*ACTION ITEM*: As the lines appear below, please set them down exactly, starting at the first and finishing with the one containing "It takes the".

━━ RECORDS SHOWN

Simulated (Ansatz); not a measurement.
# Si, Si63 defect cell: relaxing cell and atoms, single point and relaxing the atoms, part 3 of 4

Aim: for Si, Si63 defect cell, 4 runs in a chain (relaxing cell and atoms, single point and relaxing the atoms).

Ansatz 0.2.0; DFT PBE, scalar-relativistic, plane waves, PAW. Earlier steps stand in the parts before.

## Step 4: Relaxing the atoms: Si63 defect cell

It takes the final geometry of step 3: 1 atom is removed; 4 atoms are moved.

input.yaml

━━━━

*RESULT*:
Simulated (Ansatz); not a measurement.
# Si, Si63 defect cell: relaxing cell and atoms, single point and relaxing the atoms, part 3 of 4

Aim: for Si, Si63 defect cell, 4 runs in a chain (relaxing cell and atoms, single point and relaxing the atoms).

Ansatz 0.2.0; DFT PBE, scalar-relativistic, plane waves, PAW. Earlier steps stand in the parts before.

## Step 4: Relaxing the atoms: Si63 defect cell

It takes the final geometry of step 3: 1 atom is removed; 4 atoms are moved.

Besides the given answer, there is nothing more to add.